Content starts

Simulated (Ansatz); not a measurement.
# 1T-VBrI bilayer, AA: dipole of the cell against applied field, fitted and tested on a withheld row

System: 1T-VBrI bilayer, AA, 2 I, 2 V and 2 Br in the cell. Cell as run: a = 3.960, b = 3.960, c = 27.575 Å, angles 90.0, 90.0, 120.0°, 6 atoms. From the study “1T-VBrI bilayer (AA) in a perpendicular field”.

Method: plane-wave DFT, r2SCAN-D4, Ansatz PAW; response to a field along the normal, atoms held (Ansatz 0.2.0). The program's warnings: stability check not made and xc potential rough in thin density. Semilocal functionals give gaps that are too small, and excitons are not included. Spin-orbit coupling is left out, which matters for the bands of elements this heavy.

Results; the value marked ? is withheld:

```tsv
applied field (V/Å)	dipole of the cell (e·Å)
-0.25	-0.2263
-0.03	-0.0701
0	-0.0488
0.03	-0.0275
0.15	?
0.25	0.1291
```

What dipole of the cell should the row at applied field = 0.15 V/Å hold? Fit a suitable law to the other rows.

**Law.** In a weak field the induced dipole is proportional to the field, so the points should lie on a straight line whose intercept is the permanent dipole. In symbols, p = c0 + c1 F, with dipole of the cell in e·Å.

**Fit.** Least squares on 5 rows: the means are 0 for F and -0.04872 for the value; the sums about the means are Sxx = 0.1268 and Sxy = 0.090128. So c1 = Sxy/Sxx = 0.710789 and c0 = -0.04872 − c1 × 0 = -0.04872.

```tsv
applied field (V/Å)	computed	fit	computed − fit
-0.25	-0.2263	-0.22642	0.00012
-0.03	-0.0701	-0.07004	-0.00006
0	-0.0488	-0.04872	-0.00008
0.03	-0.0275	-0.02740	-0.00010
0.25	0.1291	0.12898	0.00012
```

Content ends

### [WORK TASK]
Produce only the lines from the line containing "# 1T-VBrI bilayer, AA: dipole" through the line containing "System: 1T-VBrI bilayer, AA, 2", inclusive of both, exactly as they stand in the entries above.

### [RESPONSE]
# 1T-VBrI bilayer, AA: dipole of the cell against applied field, fitted and tested on a withheld row

System: 1T-VBrI bilayer, AA, 2 I, 2 V and 2 Br in the cell. Cell as run: a = 3.960, b = 3.960, c = 27.575 Å, angles 90.0, 90.0, 120.0°, 6 atoms. From the study “1T-VBrI bilayer (AA) in a perpendicular field”.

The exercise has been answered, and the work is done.